- Requirement:
Copy nothing from the entries below except the lines from the one containing "## ZnO: response to strain" through the one containing "Computed with plane-wave", and copy those exactly.

*** Data for analysis ***

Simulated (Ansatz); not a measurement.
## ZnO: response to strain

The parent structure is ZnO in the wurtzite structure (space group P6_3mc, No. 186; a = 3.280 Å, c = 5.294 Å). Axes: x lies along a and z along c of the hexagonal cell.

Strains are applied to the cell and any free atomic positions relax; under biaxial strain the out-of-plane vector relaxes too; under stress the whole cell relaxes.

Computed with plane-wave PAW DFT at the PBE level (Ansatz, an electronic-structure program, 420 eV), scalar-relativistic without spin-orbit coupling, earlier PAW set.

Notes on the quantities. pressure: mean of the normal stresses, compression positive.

*** End of Data for analysis ***

- Expected answer:
## ZnO: response to strain

The parent structure is ZnO in the wurtzite structure (space group P6_3mc, No. 186; a = 3.280 Å, c = 5.294 Å). Axes: x lies along a and z along c of the hexagonal cell.

Strains are applied to the cell and any free atomic positions relax; under biaxial strain the out-of-plane vector relaxes too; under stress the whole cell relaxes.

Computed with plane-wave PAW DFT at the PBE level (Ansatz, an electronic-structure program, 420 eV), scalar-relativistic without spin-orbit coupling, earlier PAW set.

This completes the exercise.